▶ **Assigned task**: Below is a listing; repeat exactly the lines from the one containing "cell | 18 | 18 |" to the one containing "0.0 | -0.60 |", both included.

---------- Given information ----------

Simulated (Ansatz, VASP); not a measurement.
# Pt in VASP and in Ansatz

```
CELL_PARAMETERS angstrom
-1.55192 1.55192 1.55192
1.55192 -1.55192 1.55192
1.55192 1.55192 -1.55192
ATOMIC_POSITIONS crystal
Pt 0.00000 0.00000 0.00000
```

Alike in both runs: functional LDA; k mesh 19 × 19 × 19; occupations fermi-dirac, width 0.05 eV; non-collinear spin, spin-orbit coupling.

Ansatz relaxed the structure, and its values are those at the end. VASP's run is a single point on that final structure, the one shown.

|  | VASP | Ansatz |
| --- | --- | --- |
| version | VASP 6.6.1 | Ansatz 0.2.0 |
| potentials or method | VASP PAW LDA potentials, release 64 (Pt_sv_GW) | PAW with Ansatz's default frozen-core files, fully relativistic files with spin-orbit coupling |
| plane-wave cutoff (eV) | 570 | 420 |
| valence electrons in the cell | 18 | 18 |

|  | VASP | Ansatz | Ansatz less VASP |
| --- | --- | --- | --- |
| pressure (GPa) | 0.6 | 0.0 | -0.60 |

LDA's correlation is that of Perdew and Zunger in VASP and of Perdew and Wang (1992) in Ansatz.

----------

▶ **Reply**:
| valence electrons in the cell | 18 | 18 |

|  | VASP | Ansatz | Ansatz less VASP |
| --- | --- | --- | --- |
| pressure (GPa) | 0.6 | 0.0 | -0.60 |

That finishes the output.